Content starts

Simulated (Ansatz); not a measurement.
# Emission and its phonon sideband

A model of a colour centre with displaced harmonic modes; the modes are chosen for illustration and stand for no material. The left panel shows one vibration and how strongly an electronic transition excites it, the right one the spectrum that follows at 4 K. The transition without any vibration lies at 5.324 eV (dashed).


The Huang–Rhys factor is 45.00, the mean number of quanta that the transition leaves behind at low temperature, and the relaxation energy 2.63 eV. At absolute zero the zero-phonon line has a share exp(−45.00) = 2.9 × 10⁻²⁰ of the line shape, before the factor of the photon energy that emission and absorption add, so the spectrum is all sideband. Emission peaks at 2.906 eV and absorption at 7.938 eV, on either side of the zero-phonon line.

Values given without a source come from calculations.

Content ends

*REQUIRED ACTION*:
Within the data above, the span starting at the line containing "# Emission and its phonon sideband" and ending at the line containing "The Huang–Rhys factor" is to be retyped exactly, with no other lines.

*TASK SOLUTION*:
# Emission and its phonon sideband

A model of a colour centre with displaced harmonic modes; the modes are chosen for illustration and stand for no material. The left panel shows one vibration and how strongly an electronic transition excites it, the right one the spectrum that follows at 4 K. The transition without any vibration lies at 5.324 eV (dashed).


The Huang–Rhys factor is 45.00, the mean number of quanta that the transition leaves behind at low temperature, and the relaxation energy 2.63 eV. At absolute zero the zero-phonon line has a share exp(−45.00) = 2.9 × 10⁻²⁰ of the line shape, before the factor of the photon energy that emission and absorption add, so the spectrum is all sideband. Emission peaks at 2.906 eV and absorption at 7.938 eV, on either side of the zero-phonon line.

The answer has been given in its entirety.